- [Work item] A verbatim transcript of the lines below, starting at the first and ending with the one that holds "All numbers below", is what should be produced.

>>
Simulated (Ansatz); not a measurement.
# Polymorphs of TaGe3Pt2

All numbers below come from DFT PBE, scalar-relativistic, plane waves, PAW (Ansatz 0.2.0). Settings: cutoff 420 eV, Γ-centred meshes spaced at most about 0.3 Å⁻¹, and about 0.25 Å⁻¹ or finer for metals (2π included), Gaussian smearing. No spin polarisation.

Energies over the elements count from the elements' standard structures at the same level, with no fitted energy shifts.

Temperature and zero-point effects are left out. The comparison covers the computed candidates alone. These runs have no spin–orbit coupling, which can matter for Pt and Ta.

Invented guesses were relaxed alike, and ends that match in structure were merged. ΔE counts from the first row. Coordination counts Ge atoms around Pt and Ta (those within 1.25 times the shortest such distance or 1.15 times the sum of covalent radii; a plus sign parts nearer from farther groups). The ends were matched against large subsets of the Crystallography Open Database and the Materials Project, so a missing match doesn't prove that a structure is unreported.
<<

- [Exercise response]
Simulated (Ansatz); not a measurement.
# Polymorphs of TaGe3Pt2

All numbers below come from DFT PBE, scalar-relativistic, plane waves, PAW (Ansatz 0.2.0). Settings: cutoff 420 eV, Γ-centred meshes spaced at most about 0.3 Å⁻¹, and about 0.25 Å⁻¹ or finer for metals (2π included), Gaussian smearing. No spin polarisation.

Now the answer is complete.